- **Data excerpts**:
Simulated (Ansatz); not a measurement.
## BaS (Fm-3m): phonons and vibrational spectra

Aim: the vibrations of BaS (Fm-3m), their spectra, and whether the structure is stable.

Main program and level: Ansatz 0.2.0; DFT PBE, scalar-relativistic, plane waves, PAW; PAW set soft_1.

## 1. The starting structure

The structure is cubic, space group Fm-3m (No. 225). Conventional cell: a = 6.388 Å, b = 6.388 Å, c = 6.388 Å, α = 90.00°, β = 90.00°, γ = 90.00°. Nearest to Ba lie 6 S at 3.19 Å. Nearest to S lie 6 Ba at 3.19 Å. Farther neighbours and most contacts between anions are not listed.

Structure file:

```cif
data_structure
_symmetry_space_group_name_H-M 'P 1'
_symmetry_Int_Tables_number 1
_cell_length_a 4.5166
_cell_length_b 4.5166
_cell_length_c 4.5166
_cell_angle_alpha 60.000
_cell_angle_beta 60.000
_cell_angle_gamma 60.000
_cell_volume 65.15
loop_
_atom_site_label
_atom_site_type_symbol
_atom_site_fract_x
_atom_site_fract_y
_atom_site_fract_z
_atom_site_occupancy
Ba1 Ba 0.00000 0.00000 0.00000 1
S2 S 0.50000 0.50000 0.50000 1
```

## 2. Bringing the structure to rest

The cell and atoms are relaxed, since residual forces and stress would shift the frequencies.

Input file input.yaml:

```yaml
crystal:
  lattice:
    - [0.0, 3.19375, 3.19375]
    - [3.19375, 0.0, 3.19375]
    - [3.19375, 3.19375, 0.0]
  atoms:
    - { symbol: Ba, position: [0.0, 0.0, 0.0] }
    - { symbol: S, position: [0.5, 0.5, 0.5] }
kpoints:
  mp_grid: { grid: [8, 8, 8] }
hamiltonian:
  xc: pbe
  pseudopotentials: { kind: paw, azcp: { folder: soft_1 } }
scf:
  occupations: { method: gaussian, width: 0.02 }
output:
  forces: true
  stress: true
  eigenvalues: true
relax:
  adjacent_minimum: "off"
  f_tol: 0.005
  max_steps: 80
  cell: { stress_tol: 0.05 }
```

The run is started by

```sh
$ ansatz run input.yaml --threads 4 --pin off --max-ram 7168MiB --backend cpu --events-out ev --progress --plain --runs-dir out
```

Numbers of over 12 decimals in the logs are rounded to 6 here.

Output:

- **Exercise**: Take the entries above and return only the lines from the one with "The structure is cubic, space" to the one with "Numbers of over", both included, unchanged.

- **Response box**:
The structure is cubic, space group Fm-3m (No. 225). Conventional cell: a = 6.388 Å, b = 6.388 Å, c = 6.388 Å, α = 90.00°, β = 90.00°, γ = 90.00°. Nearest to Ba lie 6 S at 3.19 Å. Nearest to S lie 6 Ba at 3.19 Å. Farther neighbours and most contacts between anions are not listed.

Structure file:

```cif
data_structure
_symmetry_space_group_name_H-M 'P 1'
_symmetry_Int_Tables_number 1
_cell_length_a 4.5166
_cell_length_b 4.5166
_cell_length_c 4.5166
_cell_angle_alpha 60.000
_cell_angle_beta 60.000
_cell_angle_gamma 60.000
_cell_volume 65.15
loop_
_atom_site_label
_atom_site_type_symbol
_atom_site_fract_x
_atom_site_fract_y
_atom_site_fract_z
_atom_site_occupancy
Ba1 Ba 0.00000 0.00000 0.00000 1
S2 S 0.50000 0.50000 0.50000 1
```

## 2. Bringing the structure to rest

The cell and atoms are relaxed, since residual forces and stress would shift the frequencies.

Input file input.yaml:

```yaml
crystal:
  lattice:
    - [0.0, 3.19375, 3.19375]
    - [3.19375, 0.0, 3.19375]
    - [3.19375, 3.19375, 0.0]
  atoms:
    - { symbol: Ba, position: [0.0, 0.0, 0.0] }
    - { symbol: S, position: [0.5, 0.5, 0.5] }
kpoints:
  mp_grid: { grid: [8, 8, 8] }
hamiltonian:
  xc: pbe
  pseudopotentials: { kind: paw, azcp: { folder: soft_1 } }
scf:
  occupations: { method: gaussian, width: 0.02 }
output:
  forces: true
  stress: true
  eigenvalues: true
relax:
  adjacent_minimum: "off"
  f_tol: 0.005
  max_steps: 80
  cell: { stress_tol: 0.05 }
```

The run is started by

```sh
$ ansatz run input.yaml --threads 4 --pin off --max-ram 7168MiB --backend cpu --events-out ev --progress --plain --runs-dir out
```

Numbers of over 12 decimals in the logs are rounded to 6 here.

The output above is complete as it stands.